*-*-*

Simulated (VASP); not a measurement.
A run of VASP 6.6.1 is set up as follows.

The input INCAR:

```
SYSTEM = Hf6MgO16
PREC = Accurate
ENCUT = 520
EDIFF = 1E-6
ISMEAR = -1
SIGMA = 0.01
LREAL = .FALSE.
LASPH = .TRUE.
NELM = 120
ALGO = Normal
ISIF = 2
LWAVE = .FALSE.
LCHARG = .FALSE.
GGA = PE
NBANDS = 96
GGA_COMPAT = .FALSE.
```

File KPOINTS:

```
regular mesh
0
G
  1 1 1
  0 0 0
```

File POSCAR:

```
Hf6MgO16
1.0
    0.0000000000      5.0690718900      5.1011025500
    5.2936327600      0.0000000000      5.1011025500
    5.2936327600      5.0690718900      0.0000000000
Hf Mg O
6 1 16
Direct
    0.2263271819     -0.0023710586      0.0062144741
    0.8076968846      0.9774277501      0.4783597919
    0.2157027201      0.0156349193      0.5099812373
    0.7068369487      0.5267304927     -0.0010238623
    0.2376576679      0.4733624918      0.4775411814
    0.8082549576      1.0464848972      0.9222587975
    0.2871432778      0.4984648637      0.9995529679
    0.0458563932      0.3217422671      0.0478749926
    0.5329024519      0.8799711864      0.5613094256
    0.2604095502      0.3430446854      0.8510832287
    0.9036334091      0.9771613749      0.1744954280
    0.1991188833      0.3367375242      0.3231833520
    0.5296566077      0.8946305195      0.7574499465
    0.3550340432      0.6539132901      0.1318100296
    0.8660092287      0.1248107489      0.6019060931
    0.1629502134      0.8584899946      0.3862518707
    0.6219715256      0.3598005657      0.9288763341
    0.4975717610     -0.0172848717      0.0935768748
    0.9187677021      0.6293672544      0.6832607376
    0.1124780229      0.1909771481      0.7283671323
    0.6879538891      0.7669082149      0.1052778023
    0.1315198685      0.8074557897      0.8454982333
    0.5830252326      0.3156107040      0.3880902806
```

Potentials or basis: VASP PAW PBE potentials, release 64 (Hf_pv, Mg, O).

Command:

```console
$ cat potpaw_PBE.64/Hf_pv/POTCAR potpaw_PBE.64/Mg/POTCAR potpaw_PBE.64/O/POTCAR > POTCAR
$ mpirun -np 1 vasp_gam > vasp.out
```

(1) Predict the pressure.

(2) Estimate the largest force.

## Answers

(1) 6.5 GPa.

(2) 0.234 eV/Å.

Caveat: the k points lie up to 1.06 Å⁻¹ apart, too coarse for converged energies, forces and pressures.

*-*-*

* _WORK TASK_:
The lines to return begin at the first line of the records and end at the line holding "(2) 0.234 eV/Å."; please return them exactly, including both, and nothing beyond.

* _SOLUTION_:
Simulated (VASP); not a measurement.
A run of VASP 6.6.1 is set up as follows.

The input INCAR:

```
SYSTEM = Hf6MgO16
PREC = Accurate
ENCUT = 520
EDIFF = 1E-6
ISMEAR = -1
SIGMA = 0.01
LREAL = .FALSE.
LASPH = .TRUE.
NELM = 120
ALGO = Normal
ISIF = 2
LWAVE = .FALSE.
LCHARG = .FALSE.
GGA = PE
NBANDS = 96
GGA_COMPAT = .FALSE.
```

File KPOINTS:

```
regular mesh
0
G
  1 1 1
  0 0 0
```

File POSCAR:

```
Hf6MgO16
1.0
    0.0000000000      5.0690718900      5.1011025500
    5.2936327600      0.0000000000      5.1011025500
    5.2936327600      5.0690718900      0.0000000000
Hf Mg O
6 1 16
Direct
    0.2263271819     -0.0023710586      0.0062144741
    0.8076968846      0.9774277501      0.4783597919
    0.2157027201      0.0156349193      0.5099812373
    0.7068369487      0.5267304927     -0.0010238623
    0.2376576679      0.4733624918      0.4775411814
    0.8082549576      1.0464848972      0.9222587975
    0.2871432778      0.4984648637      0.9995529679
    0.0458563932      0.3217422671      0.0478749926
    0.5329024519      0.8799711864      0.5613094256
    0.2604095502      0.3430446854      0.8510832287
    0.9036334091      0.9771613749      0.1744954280
    0.1991188833      0.3367375242      0.3231833520
    0.5296566077      0.8946305195      0.7574499465
    0.3550340432      0.6539132901      0.1318100296
    0.8660092287      0.1248107489      0.6019060931
    0.1629502134      0.8584899946      0.3862518707
    0.6219715256      0.3598005657      0.9288763341
    0.4975717610     -0.0172848717      0.0935768748
    0.9187677021      0.6293672544      0.6832607376
    0.1124780229      0.1909771481      0.7283671323
    0.6879538891      0.7669082149      0.1052778023
    0.1315198685      0.8074557897      0.8454982333
    0.5830252326      0.3156107040      0.3880902806
```

Potentials or basis: VASP PAW PBE potentials, release 64 (Hf_pv, Mg, O).

Command:

```console
$ cat potpaw_PBE.64/Hf_pv/POTCAR potpaw_PBE.64/Mg/POTCAR potpaw_PBE.64/O/POTCAR > POTCAR
$ mpirun -np 1 vasp_gam > vasp.out
```

(1) Predict the pressure.

(2) Estimate the largest force.

## Answers

(1) 6.5 GPa.

(2) 0.234 eV/Å.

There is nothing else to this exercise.